Dataset records –
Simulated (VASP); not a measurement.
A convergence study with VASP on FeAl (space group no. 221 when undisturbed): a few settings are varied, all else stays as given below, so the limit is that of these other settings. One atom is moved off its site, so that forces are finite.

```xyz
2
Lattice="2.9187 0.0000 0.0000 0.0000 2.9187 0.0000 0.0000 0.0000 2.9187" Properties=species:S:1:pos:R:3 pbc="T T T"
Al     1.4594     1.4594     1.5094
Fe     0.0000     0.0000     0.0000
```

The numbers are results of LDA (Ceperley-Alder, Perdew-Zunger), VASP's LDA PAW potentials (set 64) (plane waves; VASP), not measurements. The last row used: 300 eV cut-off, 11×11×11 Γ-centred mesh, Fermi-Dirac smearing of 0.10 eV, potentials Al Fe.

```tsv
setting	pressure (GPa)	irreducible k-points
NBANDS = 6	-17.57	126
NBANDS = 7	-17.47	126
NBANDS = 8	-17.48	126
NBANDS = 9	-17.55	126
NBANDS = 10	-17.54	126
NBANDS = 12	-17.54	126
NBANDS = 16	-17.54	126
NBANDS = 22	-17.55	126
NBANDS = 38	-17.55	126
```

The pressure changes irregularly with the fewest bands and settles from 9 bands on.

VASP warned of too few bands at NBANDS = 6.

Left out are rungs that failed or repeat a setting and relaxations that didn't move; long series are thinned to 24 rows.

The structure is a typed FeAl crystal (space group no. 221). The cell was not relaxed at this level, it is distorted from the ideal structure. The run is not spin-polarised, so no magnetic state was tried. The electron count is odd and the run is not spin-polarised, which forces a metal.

Activity – Restate the entries above word for word, beginning with their first line and ending with the line holding "Left out are"; omit everything else.

Exercise solution –
Simulated (VASP); not a measurement.
A convergence study with VASP on FeAl (space group no. 221 when undisturbed): a few settings are varied, all else stays as given below, so the limit is that of these other settings. One atom is moved off its site, so that forces are finite.

```xyz
2
Lattice="2.9187 0.0000 0.0000 0.0000 2.9187 0.0000 0.0000 0.0000 2.9187" Properties=species:S:1:pos:R:3 pbc="T T T"
Al     1.4594     1.4594     1.5094
Fe     0.0000     0.0000     0.0000
```

The numbers are results of LDA (Ceperley-Alder, Perdew-Zunger), VASP's LDA PAW potentials (set 64) (plane waves; VASP), not measurements. The last row used: 300 eV cut-off, 11×11×11 Γ-centred mesh, Fermi-Dirac smearing of 0.10 eV, potentials Al Fe.

```tsv
setting	pressure (GPa)	irreducible k-points
NBANDS = 6	-17.57	126
NBANDS = 7	-17.47	126
NBANDS = 8	-17.48	126
NBANDS = 9	-17.55	126
NBANDS = 10	-17.54	126
NBANDS = 12	-17.54	126
NBANDS = 16	-17.54	126
NBANDS = 22	-17.55	126
NBANDS = 38	-17.55	126
```

The pressure changes irregularly with the fewest bands and settles from 9 bands on.

VASP warned of too few bands at NBANDS = 6.

Left out are rungs that failed or repeat a setting and relaxations that didn't move; long series are thinned to 24 rows.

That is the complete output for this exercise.